**Exercise data:**
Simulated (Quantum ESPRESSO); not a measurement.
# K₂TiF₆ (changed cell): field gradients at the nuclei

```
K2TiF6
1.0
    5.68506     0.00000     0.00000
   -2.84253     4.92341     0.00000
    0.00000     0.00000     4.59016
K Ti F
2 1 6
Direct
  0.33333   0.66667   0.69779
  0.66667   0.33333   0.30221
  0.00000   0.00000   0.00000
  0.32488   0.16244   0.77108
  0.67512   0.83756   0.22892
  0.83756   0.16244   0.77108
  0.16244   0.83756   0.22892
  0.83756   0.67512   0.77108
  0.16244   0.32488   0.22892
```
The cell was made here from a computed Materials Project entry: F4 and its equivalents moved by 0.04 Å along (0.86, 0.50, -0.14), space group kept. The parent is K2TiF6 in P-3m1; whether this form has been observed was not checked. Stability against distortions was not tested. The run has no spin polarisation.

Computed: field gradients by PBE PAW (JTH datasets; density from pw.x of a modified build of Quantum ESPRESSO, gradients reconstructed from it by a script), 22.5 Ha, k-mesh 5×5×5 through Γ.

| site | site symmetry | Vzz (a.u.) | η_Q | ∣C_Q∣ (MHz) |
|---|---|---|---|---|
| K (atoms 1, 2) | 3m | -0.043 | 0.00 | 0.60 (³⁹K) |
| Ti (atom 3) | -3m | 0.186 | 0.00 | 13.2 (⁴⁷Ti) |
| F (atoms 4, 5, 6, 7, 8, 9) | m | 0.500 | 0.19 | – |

**Work order:** When transcribing the data, keep every line exactly as it is.

**Answer space:**
Simulated (Quantum ESPRESSO); not a measurement.
# K₂TiF₆ (changed cell): field gradients at the nuclei

```
K2TiF6
1.0
    5.68506     0.00000     0.00000
   -2.84253     4.92341     0.00000
    0.00000     0.00000     4.59016
K Ti F
2 1 6
Direct
  0.33333   0.66667   0.69779
  0.66667   0.33333   0.30221
  0.00000   0.00000   0.00000
  0.32488   0.16244   0.77108
  0.67512   0.83756   0.22892
  0.83756   0.16244   0.77108
  0.16244   0.83756   0.22892
  0.83756   0.67512   0.77108
  0.16244   0.32488   0.22892
```
The cell was made here from a computed Materials Project entry: F4 and its equivalents moved by 0.04 Å along (0.86, 0.50, -0.14), space group kept. The parent is K2TiF6 in P-3m1; whether this form has been observed was not checked. Stability against distortions was not tested. The run has no spin polarisation.

Computed: field gradients by PBE PAW (JTH datasets; density from pw.x of a modified build of Quantum ESPRESSO, gradients reconstructed from it by a script), 22.5 Ha, k-mesh 5×5×5 through Γ.

| site | site symmetry | Vzz (a.u.) | η_Q | ∣C_Q∣ (MHz) |
|---|---|---|---|---|
| K (atoms 1, 2) | 3m | -0.043 | 0.00 | 0.60 (³⁹K) |
| Ti (atom 3) | -3m | 0.186 | 0.00 | 13.2 (⁴⁷Ti) |
| F (atoms 4, 5, 6, 7, 8, 9) | m | 0.500 | 0.19 | – |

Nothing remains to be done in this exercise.